#### SOURCE INFORMATION

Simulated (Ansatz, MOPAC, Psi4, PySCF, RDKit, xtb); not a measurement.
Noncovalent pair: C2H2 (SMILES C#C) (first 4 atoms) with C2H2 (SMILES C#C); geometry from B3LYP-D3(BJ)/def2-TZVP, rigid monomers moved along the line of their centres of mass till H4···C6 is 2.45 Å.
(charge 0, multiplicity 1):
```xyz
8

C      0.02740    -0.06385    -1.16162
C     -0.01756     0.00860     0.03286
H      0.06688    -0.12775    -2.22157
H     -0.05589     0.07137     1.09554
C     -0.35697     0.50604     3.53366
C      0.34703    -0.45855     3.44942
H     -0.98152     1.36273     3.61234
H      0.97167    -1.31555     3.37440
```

########

WORK REQUEST: Begin at the first line of the material and transcribe each line exactly. End with the line containing "(charge 0, multiplicity", and give nothing else.

RESPONSE BOX:
Simulated (Ansatz, MOPAC, Psi4, PySCF, RDKit, xtb); not a measurement.
Noncovalent pair: C2H2 (SMILES C#C) (first 4 atoms) with C2H2 (SMILES C#C); geometry from B3LYP-D3(BJ)/def2-TZVP, rigid monomers moved along the line of their centres of mass till H4···C6 is 2.45 Å.
(charge 0, multiplicity 1):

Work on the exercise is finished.